[Given information]

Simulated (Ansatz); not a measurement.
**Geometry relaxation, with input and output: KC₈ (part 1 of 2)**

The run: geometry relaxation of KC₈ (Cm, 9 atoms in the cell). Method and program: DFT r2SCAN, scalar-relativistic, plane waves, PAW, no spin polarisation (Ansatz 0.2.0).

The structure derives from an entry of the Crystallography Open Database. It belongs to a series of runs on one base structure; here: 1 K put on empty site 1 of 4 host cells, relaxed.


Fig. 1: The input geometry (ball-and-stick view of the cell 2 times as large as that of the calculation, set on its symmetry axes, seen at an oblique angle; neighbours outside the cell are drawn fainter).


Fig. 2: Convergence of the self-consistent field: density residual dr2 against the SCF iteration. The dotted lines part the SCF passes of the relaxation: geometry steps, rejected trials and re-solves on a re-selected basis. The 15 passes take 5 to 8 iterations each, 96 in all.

[/Given information]

:: Action item ::
What you write must be the entries restated word for word, from the opening line through the one holding "The structure derives", with nothing else.

:: Task response ::
Simulated (Ansatz); not a measurement.
**Geometry relaxation, with input and output: KC₈ (part 1 of 2)**

The run: geometry relaxation of KC₈ (Cm, 9 atoms in the cell). Method and program: DFT r2SCAN, scalar-relativistic, plane waves, PAW, no spin polarisation (Ansatz 0.2.0).

The structure derives from an entry of the Crystallography Open Database. It belongs to a series of runs on one base structure; here: 1 K put on empty site 1 of 4 host cells, relaxed.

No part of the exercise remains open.